» **DATA TO EXAMINE**:
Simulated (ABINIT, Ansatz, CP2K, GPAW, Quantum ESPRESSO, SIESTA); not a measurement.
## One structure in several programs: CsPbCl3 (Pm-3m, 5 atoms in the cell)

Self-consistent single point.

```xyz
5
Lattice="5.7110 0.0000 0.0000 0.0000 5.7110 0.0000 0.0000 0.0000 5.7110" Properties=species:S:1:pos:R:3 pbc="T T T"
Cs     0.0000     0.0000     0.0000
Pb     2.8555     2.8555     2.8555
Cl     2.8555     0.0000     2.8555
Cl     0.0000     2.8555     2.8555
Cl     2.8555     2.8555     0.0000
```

» **WORK TASK**: Preserving every character, copy the records above out again.

» **RESPONSE AREA**:
Simulated (ABINIT, Ansatz, CP2K, GPAW, Quantum ESPRESSO, SIESTA); not a measurement.
## One structure in several programs: CsPbCl3 (Pm-3m, 5 atoms in the cell)

Self-consistent single point.

```xyz
5
Lattice="5.7110 0.0000 0.0000 0.0000 5.7110 0.0000 0.0000 0.0000 5.7110" Properties=species:S:1:pos:R:3 pbc="T T T"
Cs     0.0000     0.0000     0.0000
Pb     2.8555     2.8555     2.8555
Cl     2.8555     0.0000     2.8555
Cl     0.0000     2.8555     2.8555
Cl     2.8555     2.8555     0.0000
```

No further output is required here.